> [DATA SHOWN]
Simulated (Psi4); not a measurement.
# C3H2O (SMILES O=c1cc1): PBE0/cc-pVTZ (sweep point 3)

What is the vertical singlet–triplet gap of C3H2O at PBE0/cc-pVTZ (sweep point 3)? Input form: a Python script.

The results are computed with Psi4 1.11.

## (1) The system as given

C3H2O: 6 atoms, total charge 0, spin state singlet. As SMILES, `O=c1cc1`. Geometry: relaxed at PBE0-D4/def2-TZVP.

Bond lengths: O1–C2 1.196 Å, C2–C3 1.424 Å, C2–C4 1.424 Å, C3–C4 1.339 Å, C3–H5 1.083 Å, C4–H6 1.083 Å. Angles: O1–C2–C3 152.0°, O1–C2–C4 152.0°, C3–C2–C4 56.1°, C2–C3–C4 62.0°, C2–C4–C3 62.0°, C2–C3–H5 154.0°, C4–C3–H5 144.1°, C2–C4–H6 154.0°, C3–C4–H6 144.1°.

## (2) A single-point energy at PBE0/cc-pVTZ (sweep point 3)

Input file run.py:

> [EXERCISE]
Each entry given above is to be duplicated exactly.

> [RESULT]
Simulated (Psi4); not a measurement.
# C3H2O (SMILES O=c1cc1): PBE0/cc-pVTZ (sweep point 3)

What is the vertical singlet–triplet gap of C3H2O at PBE0/cc-pVTZ (sweep point 3)? Input form: a Python script.

The results are computed with Psi4 1.11.

## (1) The system as given

C3H2O: 6 atoms, total charge 0, spin state singlet. As SMILES, `O=c1cc1`. Geometry: relaxed at PBE0-D4/def2-TZVP.

Bond lengths: O1–C2 1.196 Å, C2–C3 1.424 Å, C2–C4 1.424 Å, C3–C4 1.339 Å, C3–H5 1.083 Å, C4–H6 1.083 Å. Angles: O1–C2–C3 152.0°, O1–C2–C4 152.0°, C3–C2–C4 56.1°, C2–C3–C4 62.0°, C2–C4–C3 62.0°, C2–C3–H5 154.0°, C4–C3–H5 144.1°, C2–C4–H6 154.0°, C3–C4–H6 144.1°.

## (2) A single-point energy at PBE0/cc-pVTZ (sweep point 3)

Input file run.py:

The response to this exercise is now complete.